Work request
From the first line to the last, return the material exactly.

Data shown
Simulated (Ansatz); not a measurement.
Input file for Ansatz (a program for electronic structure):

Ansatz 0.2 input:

Response box
Simulated (Ansatz); not a measurement.
Input file for Ansatz (a program for electronic structure):

Ansatz 0.2 input:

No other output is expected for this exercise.